- [Data provided]
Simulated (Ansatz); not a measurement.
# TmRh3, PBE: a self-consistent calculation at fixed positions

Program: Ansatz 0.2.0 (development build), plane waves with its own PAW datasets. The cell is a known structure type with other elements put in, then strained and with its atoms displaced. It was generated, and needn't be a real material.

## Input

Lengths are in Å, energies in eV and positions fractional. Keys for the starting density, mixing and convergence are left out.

- [Assigned task] Each entry needs to be written out again, exactly as given.

- [Response box]
Simulated (Ansatz); not a measurement.
# TmRh3, PBE: a self-consistent calculation at fixed positions

Program: Ansatz 0.2.0 (development build), plane waves with its own PAW datasets. The cell is a known structure type with other elements put in, then strained and with its atoms displaced. It was generated, and needn't be a real material.

## Input

Lengths are in Å, energies in eV and positions fractional. Keys for the starting density, mixing and convergence are left out.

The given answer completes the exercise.